*** Opening of GIVEN INFORMATION ***
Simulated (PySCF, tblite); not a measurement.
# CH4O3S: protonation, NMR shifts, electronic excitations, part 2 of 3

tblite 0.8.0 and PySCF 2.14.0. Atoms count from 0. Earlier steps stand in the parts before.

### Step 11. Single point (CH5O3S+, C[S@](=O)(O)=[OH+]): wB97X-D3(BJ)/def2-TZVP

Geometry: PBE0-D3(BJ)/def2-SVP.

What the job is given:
*** Close of GIVEN INFORMATION ***

**BRIEF:**
Give the data again in full, exactly.

**ANSWER SECTION:**
Simulated (PySCF, tblite); not a measurement.
# CH4O3S: protonation, NMR shifts, electronic excitations, part 2 of 3

tblite 0.8.0 and PySCF 2.14.0. Atoms count from 0. Earlier steps stand in the parts before.

### Step 11. Single point (CH5O3S+, C[S@](=O)(O)=[OH+]): wB97X-D3(BJ)/def2-TZVP

Geometry: PBE0-D3(BJ)/def2-SVP.

What the job is given:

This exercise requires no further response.